**DATA UNDER STUDY**
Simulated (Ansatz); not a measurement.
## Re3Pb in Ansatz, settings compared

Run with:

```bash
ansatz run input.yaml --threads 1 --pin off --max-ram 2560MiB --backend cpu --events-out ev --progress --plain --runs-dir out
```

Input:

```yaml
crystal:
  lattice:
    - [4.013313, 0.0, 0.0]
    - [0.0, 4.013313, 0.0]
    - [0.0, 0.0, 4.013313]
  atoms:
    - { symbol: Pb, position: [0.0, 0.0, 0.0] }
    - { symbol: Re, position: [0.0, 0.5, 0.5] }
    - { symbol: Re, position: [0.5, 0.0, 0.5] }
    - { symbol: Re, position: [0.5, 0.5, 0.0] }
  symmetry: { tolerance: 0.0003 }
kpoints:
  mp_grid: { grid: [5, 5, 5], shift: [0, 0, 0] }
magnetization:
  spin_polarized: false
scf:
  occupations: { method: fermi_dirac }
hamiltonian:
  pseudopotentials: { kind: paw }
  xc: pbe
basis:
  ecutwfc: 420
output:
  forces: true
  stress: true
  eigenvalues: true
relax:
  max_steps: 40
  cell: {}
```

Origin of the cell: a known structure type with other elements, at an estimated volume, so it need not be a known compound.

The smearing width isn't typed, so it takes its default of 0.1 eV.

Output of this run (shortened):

**ACTION ITEM**
Up to and including the line with "The smearing width", repeat the entries exactly, beginning at their first line.

**RESULT**
Simulated (Ansatz); not a measurement.
## Re3Pb in Ansatz, settings compared

Run with:

```bash
ansatz run input.yaml --threads 1 --pin off --max-ram 2560MiB --backend cpu --events-out ev --progress --plain --runs-dir out
```

Input:

```yaml
crystal:
  lattice:
    - [4.013313, 0.0, 0.0]
    - [0.0, 4.013313, 0.0]
    - [0.0, 0.0, 4.013313]
  atoms:
    - { symbol: Pb, position: [0.0, 0.0, 0.0] }
    - { symbol: Re, position: [0.0, 0.5, 0.5] }
    - { symbol: Re, position: [0.5, 0.0, 0.5] }
    - { symbol: Re, position: [0.5, 0.5, 0.0] }
  symmetry: { tolerance: 0.0003 }
kpoints:
  mp_grid: { grid: [5, 5, 5], shift: [0, 0, 0] }
magnetization:
  spin_polarized: false
scf:
  occupations: { method: fermi_dirac }
hamiltonian:
  pseudopotentials: { kind: paw }
  xc: pbe
basis:
  ecutwfc: 420
output:
  forces: true
  stress: true
  eigenvalues: true
relax:
  max_steps: 40
  cell: {}
```

Origin of the cell: a known structure type with other elements, at an estimated volume, so it need not be a known compound.

The smearing width isn't typed, so it takes its default of 0.1 eV.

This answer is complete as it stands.